Available data -
====================

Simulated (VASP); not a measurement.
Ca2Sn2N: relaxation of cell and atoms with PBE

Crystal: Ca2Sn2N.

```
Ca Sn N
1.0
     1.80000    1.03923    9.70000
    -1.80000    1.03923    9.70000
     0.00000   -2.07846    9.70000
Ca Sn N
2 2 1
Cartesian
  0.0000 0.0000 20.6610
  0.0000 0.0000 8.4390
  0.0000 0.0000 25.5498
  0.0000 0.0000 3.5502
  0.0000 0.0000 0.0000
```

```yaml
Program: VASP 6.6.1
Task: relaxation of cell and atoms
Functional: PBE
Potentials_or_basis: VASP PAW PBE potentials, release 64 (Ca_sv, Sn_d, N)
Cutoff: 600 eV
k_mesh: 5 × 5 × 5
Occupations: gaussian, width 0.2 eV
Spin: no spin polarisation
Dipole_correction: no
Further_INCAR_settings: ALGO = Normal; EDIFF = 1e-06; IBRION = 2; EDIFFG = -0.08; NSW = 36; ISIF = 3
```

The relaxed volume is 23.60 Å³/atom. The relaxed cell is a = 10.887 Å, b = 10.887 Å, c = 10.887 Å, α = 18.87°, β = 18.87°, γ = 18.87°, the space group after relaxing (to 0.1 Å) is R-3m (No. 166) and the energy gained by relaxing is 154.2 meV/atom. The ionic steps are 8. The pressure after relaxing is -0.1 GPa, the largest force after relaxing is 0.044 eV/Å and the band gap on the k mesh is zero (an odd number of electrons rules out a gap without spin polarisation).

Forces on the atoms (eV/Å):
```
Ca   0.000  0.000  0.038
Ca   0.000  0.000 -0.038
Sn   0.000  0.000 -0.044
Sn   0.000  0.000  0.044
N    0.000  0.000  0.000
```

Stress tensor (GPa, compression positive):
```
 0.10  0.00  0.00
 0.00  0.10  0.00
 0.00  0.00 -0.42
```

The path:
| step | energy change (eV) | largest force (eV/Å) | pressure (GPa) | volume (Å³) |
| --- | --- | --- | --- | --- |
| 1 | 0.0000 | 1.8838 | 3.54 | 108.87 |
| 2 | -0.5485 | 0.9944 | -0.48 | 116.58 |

====================

Work order -
Starting with the line with "Ca2Sn2N: relaxation of" above and going on through the line with "3.54 | 108.87 |", transcribe every line exactly, both ends included, and add nothing.

Response -
Ca2Sn2N: relaxation of cell and atoms with PBE

Crystal: Ca2Sn2N.

```
Ca Sn N
1.0
     1.80000    1.03923    9.70000
    -1.80000    1.03923    9.70000
     0.00000   -2.07846    9.70000
Ca Sn N
2 2 1
Cartesian
  0.0000 0.0000 20.6610
  0.0000 0.0000 8.4390
  0.0000 0.0000 25.5498
  0.0000 0.0000 3.5502
  0.0000 0.0000 0.0000
```

```yaml
Program: VASP 6.6.1
Task: relaxation of cell and atoms
Functional: PBE
Potentials_or_basis: VASP PAW PBE potentials, release 64 (Ca_sv, Sn_d, N)
Cutoff: 600 eV
k_mesh: 5 × 5 × 5
Occupations: gaussian, width 0.2 eV
Spin: no spin polarisation
Dipole_correction: no
Further_INCAR_settings: ALGO = Normal; EDIFF = 1e-06; IBRION = 2; EDIFFG = -0.08; NSW = 36; ISIF = 3
```

The relaxed volume is 23.60 Å³/atom. The relaxed cell is a = 10.887 Å, b = 10.887 Å, c = 10.887 Å, α = 18.87°, β = 18.87°, γ = 18.87°, the space group after relaxing (to 0.1 Å) is R-3m (No. 166) and the energy gained by relaxing is 154.2 meV/atom. The ionic steps are 8. The pressure after relaxing is -0.1 GPa, the largest force after relaxing is 0.044 eV/Å and the band gap on the k mesh is zero (an odd number of electrons rules out a gap without spin polarisation).

Forces on the atoms (eV/Å):
```
Ca   0.000  0.000  0.038
Ca   0.000  0.000 -0.038
Sn   0.000  0.000 -0.044
Sn   0.000  0.000  0.044
N    0.000  0.000  0.000
```

Stress tensor (GPa, compression positive):
```
 0.10  0.00  0.00
 0.00  0.10  0.00
 0.00  0.00 -0.42
```

The path:
| step | energy change (eV) | largest force (eV/Å) | pressure (GPa) | volume (Å³) |
| --- | --- | --- | --- | --- |
| 1 | 0.0000 | 1.8838 | 3.54 | 108.87 |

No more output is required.